Data under study:
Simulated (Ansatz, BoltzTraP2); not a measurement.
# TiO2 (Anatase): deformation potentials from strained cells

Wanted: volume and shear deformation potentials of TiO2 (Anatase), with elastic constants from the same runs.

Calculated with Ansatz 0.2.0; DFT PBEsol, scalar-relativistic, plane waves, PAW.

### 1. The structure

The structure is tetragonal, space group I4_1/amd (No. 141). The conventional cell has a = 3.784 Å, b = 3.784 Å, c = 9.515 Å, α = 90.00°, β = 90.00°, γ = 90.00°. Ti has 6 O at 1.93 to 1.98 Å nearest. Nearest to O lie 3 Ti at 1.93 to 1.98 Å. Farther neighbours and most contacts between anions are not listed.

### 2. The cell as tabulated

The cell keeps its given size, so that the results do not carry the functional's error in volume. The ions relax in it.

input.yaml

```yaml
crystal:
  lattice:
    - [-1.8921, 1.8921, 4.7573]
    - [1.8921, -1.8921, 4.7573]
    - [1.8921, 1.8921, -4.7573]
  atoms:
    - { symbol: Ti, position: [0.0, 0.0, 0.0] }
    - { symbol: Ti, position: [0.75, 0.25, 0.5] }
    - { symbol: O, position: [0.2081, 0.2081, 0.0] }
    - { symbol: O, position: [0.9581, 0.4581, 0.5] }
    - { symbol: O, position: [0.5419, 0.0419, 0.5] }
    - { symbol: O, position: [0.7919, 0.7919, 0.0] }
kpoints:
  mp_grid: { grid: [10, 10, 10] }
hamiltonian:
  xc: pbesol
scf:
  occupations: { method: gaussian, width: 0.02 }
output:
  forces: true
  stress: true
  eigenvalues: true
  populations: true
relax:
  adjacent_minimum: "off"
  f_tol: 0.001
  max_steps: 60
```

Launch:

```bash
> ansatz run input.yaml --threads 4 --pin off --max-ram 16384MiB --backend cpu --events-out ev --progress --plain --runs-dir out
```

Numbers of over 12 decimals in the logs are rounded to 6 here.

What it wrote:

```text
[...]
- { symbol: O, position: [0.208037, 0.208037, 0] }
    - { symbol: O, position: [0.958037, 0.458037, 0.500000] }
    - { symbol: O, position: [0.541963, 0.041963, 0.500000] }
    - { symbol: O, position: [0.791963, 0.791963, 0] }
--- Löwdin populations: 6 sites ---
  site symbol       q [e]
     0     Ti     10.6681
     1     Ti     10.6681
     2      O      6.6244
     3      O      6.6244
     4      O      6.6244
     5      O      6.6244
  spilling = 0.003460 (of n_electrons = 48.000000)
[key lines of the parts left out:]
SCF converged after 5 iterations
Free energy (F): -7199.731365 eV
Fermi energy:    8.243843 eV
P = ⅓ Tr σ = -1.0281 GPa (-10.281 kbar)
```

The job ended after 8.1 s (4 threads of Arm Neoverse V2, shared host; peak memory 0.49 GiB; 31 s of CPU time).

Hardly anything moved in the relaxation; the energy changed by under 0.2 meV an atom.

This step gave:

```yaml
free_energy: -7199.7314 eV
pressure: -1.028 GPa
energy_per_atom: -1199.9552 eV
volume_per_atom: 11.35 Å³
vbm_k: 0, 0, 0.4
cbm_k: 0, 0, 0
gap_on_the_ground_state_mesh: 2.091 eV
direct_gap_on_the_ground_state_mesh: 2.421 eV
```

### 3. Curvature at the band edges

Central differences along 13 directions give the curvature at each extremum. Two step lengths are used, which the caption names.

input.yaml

Action item: Extract the first line above and each line after it up to and including the one with "Wanted: volume and", please, exactly and with nothing else.

Exercise response:
Simulated (Ansatz, BoltzTraP2); not a measurement.
# TiO2 (Anatase): deformation potentials from strained cells

Wanted: volume and shear deformation potentials of TiO2 (Anatase), with elastic constants from the same runs.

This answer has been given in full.